* [Assignment] Every word of every entry must be retyped exactly.

* [Information]
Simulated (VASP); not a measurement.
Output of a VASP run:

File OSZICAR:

* [Answer section]
Simulated (VASP); not a measurement.
Output of a VASP run:

File OSZICAR:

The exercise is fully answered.